- GIVEN DATA:
■ ■ ■

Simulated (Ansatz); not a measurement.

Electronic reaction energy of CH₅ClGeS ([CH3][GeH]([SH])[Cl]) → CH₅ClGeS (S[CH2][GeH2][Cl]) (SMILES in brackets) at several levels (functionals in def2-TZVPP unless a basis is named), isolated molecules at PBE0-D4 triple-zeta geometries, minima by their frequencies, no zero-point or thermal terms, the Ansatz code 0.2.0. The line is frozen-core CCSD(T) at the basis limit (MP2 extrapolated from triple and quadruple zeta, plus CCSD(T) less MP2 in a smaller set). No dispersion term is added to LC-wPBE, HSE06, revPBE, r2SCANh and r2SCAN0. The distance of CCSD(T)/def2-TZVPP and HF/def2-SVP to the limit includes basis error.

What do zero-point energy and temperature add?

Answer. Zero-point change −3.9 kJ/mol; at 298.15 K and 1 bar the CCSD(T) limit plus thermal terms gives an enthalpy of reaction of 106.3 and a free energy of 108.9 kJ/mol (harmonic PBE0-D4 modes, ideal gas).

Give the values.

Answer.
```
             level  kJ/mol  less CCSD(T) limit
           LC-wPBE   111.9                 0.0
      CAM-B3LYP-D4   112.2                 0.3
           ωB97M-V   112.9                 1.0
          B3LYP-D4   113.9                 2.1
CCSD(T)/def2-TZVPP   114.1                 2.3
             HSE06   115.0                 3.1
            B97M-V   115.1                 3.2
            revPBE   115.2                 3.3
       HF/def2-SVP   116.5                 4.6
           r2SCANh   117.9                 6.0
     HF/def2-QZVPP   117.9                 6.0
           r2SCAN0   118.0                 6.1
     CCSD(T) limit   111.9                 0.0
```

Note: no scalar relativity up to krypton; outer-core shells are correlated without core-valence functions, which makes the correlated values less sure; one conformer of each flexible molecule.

■ ■ ■

- ASSIGNMENT:
Exactly the lines above from the one with "Electronic reaction energy" to the one with "What do zero-point", both included, are to be quoted; leave the rest out.

- PROBLEM SOLUTION:
Electronic reaction energy of CH₅ClGeS ([CH3][GeH]([SH])[Cl]) → CH₅ClGeS (S[CH2][GeH2][Cl]) (SMILES in brackets) at several levels (functionals in def2-TZVPP unless a basis is named), isolated molecules at PBE0-D4 triple-zeta geometries, minima by their frequencies, no zero-point or thermal terms, the Ansatz code 0.2.0. The line is frozen-core CCSD(T) at the basis limit (MP2 extrapolated from triple and quadruple zeta, plus CCSD(T) less MP2 in a smaller set). No dispersion term is added to LC-wPBE, HSE06, revPBE, r2SCANh and r2SCAN0. The distance of CCSD(T)/def2-TZVPP and HF/def2-SVP to the limit includes basis error.

What do zero-point energy and temperature add?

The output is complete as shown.